### Brief
Transcribe, verbatim, every line from the start of the entries through the line that contains "Solution. 12 operations, 85 of 729 k-points."; include both boundary lines and omit all others.

══════

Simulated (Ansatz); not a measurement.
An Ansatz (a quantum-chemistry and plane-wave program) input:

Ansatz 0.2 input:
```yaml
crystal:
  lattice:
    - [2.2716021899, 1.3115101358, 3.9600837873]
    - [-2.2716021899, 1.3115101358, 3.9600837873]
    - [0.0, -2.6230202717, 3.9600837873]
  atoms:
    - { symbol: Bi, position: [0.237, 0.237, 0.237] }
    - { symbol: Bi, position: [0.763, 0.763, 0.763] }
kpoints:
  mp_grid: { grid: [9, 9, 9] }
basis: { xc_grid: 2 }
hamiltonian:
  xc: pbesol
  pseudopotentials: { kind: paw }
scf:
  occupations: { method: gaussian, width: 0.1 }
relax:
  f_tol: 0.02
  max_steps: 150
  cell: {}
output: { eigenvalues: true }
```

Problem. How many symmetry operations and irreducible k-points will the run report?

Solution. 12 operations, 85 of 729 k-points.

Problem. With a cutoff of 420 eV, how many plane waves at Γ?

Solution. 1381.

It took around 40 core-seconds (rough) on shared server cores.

══════

### Reply
Simulated (Ansatz); not a measurement.
An Ansatz (a quantum-chemistry and plane-wave program) input:

Ansatz 0.2 input:
```yaml
crystal:
  lattice:
    - [2.2716021899, 1.3115101358, 3.9600837873]
    - [-2.2716021899, 1.3115101358, 3.9600837873]
    - [0.0, -2.6230202717, 3.9600837873]
  atoms:
    - { symbol: Bi, position: [0.237, 0.237, 0.237] }
    - { symbol: Bi, position: [0.763, 0.763, 0.763] }
kpoints:
  mp_grid: { grid: [9, 9, 9] }
basis: { xc_grid: 2 }
hamiltonian:
  xc: pbesol
  pseudopotentials: { kind: paw }
scf:
  occupations: { method: gaussian, width: 0.1 }
relax:
  f_tol: 0.02
  max_steps: 150
  cell: {}
output: { eigenvalues: true }
```

Problem. How many symmetry operations and irreducible k-points will the run report?

Solution. 12 operations, 85 of 729 k-points.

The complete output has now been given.